— Given records —
:::::

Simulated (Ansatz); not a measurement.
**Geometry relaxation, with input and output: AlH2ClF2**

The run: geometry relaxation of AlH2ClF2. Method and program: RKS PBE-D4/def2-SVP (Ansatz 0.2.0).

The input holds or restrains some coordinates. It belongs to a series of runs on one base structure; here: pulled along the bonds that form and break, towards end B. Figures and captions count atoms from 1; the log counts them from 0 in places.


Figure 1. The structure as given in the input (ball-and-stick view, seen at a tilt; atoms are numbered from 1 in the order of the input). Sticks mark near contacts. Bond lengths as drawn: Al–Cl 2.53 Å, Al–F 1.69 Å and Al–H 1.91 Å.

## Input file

:::::

— Activity —
Here the job is to output the lines from the start of the material through the line with "The input holds", inclusive, exactly and with nothing else.

— Exercise response —
Simulated (Ansatz); not a measurement.
**Geometry relaxation, with input and output: AlH2ClF2**

The run: geometry relaxation of AlH2ClF2. Method and program: RKS PBE-D4/def2-SVP (Ansatz 0.2.0).

The input holds or restrains some coordinates. It belongs to a series of runs on one base structure; here: pulled along the bonds that form and break, towards end B. Figures and captions count atoms from 1; the log counts them from 0 in places.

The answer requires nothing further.